_ _ _ _ _
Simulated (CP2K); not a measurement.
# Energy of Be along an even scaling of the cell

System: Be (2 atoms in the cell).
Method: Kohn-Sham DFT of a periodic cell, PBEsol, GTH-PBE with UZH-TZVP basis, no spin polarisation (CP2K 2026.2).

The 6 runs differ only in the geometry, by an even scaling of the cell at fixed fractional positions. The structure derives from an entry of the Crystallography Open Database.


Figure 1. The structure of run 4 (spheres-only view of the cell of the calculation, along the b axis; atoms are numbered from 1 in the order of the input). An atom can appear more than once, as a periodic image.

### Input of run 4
_ _ _ _ _

-- ACTION ITEM --
Nothing should be left out: repeat all of the data exactly.

-- WRITTEN REPLY --
Simulated (CP2K); not a measurement.
# Energy of Be along an even scaling of the cell

System: Be (2 atoms in the cell).
Method: Kohn-Sham DFT of a periodic cell, PBEsol, GTH-PBE with UZH-TZVP basis, no spin polarisation (CP2K 2026.2).

The 6 runs differ only in the geometry, by an even scaling of the cell at fixed fractional positions. The structure derives from an entry of the Crystallography Open Database.


Figure 1. The structure of run 4 (spheres-only view of the cell of the calculation, along the b axis; atoms are numbered from 1 in the order of the input). An atom can appear more than once, as a periodic image.

### Input of run 4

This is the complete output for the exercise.